▶ [Work order] Please repeat the listing exactly, starting at its first line and stopping after the line that contains "Q: Roughly how".

<<<<

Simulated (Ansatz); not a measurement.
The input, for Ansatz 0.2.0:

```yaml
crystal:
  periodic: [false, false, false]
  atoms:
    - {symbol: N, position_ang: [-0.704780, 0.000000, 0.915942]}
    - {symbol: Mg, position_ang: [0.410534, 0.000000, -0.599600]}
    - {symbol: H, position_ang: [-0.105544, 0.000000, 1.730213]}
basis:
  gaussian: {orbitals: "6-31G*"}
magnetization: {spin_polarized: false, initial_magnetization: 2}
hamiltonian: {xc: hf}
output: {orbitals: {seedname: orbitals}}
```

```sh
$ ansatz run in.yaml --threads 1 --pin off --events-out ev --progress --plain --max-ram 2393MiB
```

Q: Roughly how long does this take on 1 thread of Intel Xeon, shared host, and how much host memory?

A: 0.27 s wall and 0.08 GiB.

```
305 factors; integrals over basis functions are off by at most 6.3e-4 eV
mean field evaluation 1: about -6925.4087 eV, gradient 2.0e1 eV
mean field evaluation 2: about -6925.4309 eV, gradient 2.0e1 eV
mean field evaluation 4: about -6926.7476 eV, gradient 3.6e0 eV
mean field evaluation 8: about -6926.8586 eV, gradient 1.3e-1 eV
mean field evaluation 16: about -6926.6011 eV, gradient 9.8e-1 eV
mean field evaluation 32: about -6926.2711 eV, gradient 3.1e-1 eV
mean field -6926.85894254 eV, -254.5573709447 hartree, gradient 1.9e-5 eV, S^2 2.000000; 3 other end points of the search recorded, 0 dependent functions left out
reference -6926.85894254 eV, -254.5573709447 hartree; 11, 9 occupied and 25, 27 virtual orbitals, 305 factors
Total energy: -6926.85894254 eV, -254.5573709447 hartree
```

>>>>

▶ [Answer space]
Simulated (Ansatz); not a measurement.
The input, for Ansatz 0.2.0:

```yaml
crystal:
  periodic: [false, false, false]
  atoms:
    - {symbol: N, position_ang: [-0.704780, 0.000000, 0.915942]}
    - {symbol: Mg, position_ang: [0.410534, 0.000000, -0.599600]}
    - {symbol: H, position_ang: [-0.105544, 0.000000, 1.730213]}
basis:
  gaussian: {orbitals: "6-31G*"}
magnetization: {spin_polarized: false, initial_magnetization: 2}
hamiltonian: {xc: hf}
output: {orbitals: {seedname: orbitals}}
```

```sh
$ ansatz run in.yaml --threads 1 --pin off --events-out ev --progress --plain --max-ram 2393MiB
```

Q: Roughly how long does this take on 1 thread of Intel Xeon, shared host, and how much host memory?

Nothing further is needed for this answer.